◆ Assigned task ◆
Restate word for word every line from the top of the data below down through the line that holds "Q: What happens along the run?".

>>

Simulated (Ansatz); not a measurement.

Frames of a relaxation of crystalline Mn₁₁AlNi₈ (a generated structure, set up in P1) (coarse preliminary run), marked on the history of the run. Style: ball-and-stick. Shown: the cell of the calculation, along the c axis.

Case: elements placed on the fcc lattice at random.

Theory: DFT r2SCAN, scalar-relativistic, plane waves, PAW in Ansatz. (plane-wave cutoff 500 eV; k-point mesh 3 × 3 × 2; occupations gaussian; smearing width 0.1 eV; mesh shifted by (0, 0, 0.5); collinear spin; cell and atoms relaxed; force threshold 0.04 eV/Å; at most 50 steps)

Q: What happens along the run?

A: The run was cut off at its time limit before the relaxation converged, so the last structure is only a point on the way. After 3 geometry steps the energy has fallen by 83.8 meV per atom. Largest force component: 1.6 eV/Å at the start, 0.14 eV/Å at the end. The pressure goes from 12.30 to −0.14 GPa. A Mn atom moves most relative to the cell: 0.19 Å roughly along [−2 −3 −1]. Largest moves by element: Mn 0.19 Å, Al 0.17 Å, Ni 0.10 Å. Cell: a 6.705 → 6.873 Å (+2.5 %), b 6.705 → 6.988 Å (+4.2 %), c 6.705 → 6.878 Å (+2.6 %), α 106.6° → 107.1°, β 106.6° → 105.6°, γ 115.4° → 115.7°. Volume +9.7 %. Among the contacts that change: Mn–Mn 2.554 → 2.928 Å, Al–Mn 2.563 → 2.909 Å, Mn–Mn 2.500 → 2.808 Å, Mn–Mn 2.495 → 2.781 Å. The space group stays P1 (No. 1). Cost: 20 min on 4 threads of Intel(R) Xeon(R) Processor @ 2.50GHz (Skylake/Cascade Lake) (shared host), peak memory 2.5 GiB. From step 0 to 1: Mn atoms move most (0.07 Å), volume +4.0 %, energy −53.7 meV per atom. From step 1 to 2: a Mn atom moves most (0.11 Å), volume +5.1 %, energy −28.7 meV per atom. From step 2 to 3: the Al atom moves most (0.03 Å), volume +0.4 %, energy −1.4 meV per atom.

<<

◆ Exercise output ◆
Simulated (Ansatz); not a measurement.

Frames of a relaxation of crystalline Mn₁₁AlNi₈ (a generated structure, set up in P1) (coarse preliminary run), marked on the history of the run. Style: ball-and-stick. Shown: the cell of the calculation, along the c axis.

Case: elements placed on the fcc lattice at random.

Theory: DFT r2SCAN, scalar-relativistic, plane waves, PAW in Ansatz. (plane-wave cutoff 500 eV; k-point mesh 3 × 3 × 2; occupations gaussian; smearing width 0.1 eV; mesh shifted by (0, 0, 0.5); collinear spin; cell and atoms relaxed; force threshold 0.04 eV/Å; at most 50 steps)

Q: What happens along the run?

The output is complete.